**EXERCISE:**
Down to the last character, transcribe every record.

════════

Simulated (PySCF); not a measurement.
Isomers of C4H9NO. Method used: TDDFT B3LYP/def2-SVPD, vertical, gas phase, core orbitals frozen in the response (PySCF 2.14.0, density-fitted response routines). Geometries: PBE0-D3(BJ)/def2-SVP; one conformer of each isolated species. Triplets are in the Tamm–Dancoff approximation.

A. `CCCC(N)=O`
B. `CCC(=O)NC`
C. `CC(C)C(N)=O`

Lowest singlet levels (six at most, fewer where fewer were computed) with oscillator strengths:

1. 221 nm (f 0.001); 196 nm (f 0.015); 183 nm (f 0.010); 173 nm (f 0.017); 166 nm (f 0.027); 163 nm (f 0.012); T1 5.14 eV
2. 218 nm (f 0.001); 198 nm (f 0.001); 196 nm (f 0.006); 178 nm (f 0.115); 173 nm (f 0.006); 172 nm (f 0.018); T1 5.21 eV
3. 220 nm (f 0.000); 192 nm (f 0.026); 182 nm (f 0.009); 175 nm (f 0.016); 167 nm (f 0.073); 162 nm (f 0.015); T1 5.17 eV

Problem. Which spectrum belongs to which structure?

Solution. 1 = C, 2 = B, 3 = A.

════════

**REPLY:**
Simulated (PySCF); not a measurement.
Isomers of C4H9NO. Method used: TDDFT B3LYP/def2-SVPD, vertical, gas phase, core orbitals frozen in the response (PySCF 2.14.0, density-fitted response routines). Geometries: PBE0-D3(BJ)/def2-SVP; one conformer of each isolated species. Triplets are in the Tamm–Dancoff approximation.

A. `CCCC(N)=O`
B. `CCC(=O)NC`
C. `CC(C)C(N)=O`

Lowest singlet levels (six at most, fewer where fewer were computed) with oscillator strengths:

1. 221 nm (f 0.001); 196 nm (f 0.015); 183 nm (f 0.010); 173 nm (f 0.017); 166 nm (f 0.027); 163 nm (f 0.012); T1 5.14 eV
2. 218 nm (f 0.001); 198 nm (f 0.001); 196 nm (f 0.006); 178 nm (f 0.115); 173 nm (f 0.006); 172 nm (f 0.018); T1 5.21 eV
3. 220 nm (f 0.000); 192 nm (f 0.026); 182 nm (f 0.009); 175 nm (f 0.016); 167 nm (f 0.073); 162 nm (f 0.015); T1 5.17 eV

Problem. Which spectrum belongs to which structure?

Solution. 1 = C, 2 = B, 3 = A.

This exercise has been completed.